WORK ORDER: Each line from the opening of the listing below through the line that contains "The parent structure" is to be output exactly as written.

RECORD SET:
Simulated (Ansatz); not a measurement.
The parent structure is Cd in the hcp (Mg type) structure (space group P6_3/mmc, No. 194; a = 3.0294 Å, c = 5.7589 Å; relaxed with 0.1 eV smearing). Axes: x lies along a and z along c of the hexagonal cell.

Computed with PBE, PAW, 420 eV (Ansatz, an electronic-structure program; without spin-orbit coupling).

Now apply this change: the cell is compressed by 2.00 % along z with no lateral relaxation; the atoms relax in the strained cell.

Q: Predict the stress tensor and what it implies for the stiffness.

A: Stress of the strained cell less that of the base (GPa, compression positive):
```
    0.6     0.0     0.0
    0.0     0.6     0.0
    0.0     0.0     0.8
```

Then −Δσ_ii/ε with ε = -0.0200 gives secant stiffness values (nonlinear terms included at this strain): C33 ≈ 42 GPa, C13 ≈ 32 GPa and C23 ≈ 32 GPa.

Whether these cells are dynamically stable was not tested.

REPLY:
Simulated (Ansatz); not a measurement.
The parent structure is Cd in the hcp (Mg type) structure (space group P6_3/mmc, No. 194; a = 3.0294 Å, c = 5.7589 Å; relaxed with 0.1 eV smearing). Axes: x lies along a and z along c of the hexagonal cell.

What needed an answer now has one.